Beginning with the first line of the data below, extract each line up to and including the one containing "First the ground". Copy them exactly and add nothing.

Data for analysis:

□ □ □ □ □

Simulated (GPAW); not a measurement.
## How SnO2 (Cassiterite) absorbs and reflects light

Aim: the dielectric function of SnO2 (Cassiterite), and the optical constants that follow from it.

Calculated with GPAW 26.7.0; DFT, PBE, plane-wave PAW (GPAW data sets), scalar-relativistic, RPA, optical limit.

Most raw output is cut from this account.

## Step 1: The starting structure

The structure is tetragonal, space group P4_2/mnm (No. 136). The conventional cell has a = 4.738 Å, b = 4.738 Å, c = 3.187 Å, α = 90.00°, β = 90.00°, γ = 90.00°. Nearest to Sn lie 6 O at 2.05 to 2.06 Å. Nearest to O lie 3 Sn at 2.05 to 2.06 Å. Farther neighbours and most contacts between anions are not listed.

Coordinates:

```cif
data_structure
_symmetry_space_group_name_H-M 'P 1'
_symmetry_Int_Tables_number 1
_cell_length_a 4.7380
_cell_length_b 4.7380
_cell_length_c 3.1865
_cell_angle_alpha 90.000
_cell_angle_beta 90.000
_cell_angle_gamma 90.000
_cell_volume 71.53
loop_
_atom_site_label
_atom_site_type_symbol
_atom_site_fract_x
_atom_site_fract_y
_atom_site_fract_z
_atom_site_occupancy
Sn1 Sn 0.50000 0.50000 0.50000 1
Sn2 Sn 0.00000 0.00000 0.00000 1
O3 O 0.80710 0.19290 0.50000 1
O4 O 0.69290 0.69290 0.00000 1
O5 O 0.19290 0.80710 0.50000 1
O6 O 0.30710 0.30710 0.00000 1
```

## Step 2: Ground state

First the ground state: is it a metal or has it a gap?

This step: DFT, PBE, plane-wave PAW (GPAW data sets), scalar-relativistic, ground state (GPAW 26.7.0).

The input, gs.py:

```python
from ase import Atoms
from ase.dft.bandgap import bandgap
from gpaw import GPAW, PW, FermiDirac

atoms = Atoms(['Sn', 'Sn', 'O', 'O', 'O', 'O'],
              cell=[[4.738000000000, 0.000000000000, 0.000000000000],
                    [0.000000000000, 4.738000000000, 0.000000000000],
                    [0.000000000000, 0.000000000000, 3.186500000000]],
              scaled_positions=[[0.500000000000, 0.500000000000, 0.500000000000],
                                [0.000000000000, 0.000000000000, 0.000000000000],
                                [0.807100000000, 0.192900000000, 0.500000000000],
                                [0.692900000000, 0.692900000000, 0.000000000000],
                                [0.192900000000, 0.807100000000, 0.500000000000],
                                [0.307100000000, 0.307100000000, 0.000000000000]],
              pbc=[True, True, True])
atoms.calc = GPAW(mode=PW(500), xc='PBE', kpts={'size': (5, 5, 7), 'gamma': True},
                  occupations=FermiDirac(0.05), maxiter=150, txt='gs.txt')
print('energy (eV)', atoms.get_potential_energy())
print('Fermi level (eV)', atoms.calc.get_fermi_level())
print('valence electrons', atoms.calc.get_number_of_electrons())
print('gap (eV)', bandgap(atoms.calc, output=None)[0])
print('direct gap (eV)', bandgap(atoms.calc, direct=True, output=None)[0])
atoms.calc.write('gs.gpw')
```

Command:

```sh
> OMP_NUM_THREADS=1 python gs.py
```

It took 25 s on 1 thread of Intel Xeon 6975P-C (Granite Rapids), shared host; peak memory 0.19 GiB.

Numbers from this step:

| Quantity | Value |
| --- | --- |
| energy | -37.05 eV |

□ □ □ □ □

Written solution:
Simulated (GPAW); not a measurement.
## How SnO2 (Cassiterite) absorbs and reflects light

Aim: the dielectric function of SnO2 (Cassiterite), and the optical constants that follow from it.

Calculated with GPAW 26.7.0; DFT, PBE, plane-wave PAW (GPAW data sets), scalar-relativistic, RPA, optical limit.

Most raw output is cut from this account.

## Step 1: The starting structure

The structure is tetragonal, space group P4_2/mnm (No. 136). The conventional cell has a = 4.738 Å, b = 4.738 Å, c = 3.187 Å, α = 90.00°, β = 90.00°, γ = 90.00°. Nearest to Sn lie 6 O at 2.05 to 2.06 Å. Nearest to O lie 3 Sn at 2.05 to 2.06 Å. Farther neighbours and most contacts between anions are not listed.

Coordinates:

```cif
data_structure
_symmetry_space_group_name_H-M 'P 1'
_symmetry_Int_Tables_number 1
_cell_length_a 4.7380
_cell_length_b 4.7380
_cell_length_c 3.1865
_cell_angle_alpha 90.000
_cell_angle_beta 90.000
_cell_angle_gamma 90.000
_cell_volume 71.53
loop_
_atom_site_label
_atom_site_type_symbol
_atom_site_fract_x
_atom_site_fract_y
_atom_site_fract_z
_atom_site_occupancy
Sn1 Sn 0.50000 0.50000 0.50000 1
Sn2 Sn 0.00000 0.00000 0.00000 1
O3 O 0.80710 0.19290 0.50000 1
O4 O 0.69290 0.69290 0.00000 1
O5 O 0.19290 0.80710 0.50000 1
O6 O 0.30710 0.30710 0.00000 1
```

## Step 2: Ground state

First the ground state: is it a metal or has it a gap?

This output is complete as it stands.